■ WORK REQUEST
Retype every line of the records exactly.

■ EXTRACTED DATA
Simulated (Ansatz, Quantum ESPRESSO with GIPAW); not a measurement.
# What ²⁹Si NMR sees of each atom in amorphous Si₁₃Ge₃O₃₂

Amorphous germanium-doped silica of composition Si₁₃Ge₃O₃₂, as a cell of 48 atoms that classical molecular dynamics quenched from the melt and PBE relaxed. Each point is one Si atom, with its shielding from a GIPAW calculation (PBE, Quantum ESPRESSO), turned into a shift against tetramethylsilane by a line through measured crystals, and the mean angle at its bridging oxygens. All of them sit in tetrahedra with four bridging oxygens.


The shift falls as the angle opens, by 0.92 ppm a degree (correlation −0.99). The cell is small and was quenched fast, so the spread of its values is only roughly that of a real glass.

■ TASK SOLUTION
Simulated (Ansatz, Quantum ESPRESSO with GIPAW); not a measurement.
# What ²⁹Si NMR sees of each atom in amorphous Si₁₃Ge₃O₃₂

Amorphous germanium-doped silica of composition Si₁₃Ge₃O₃₂, as a cell of 48 atoms that classical molecular dynamics quenched from the melt and PBE relaxed. Each point is one Si atom, with its shielding from a GIPAW calculation (PBE, Quantum ESPRESSO), turned into a shift against tetramethylsilane by a line through measured crystals, and the mean angle at its bridging oxygens. All of them sit in tetrahedra with four bridging oxygens.


The shift falls as the angle opens, by 0.92 ppm a degree (correlation −0.99). The cell is small and was quenched fast, so the spread of its values is only roughly that of a real glass.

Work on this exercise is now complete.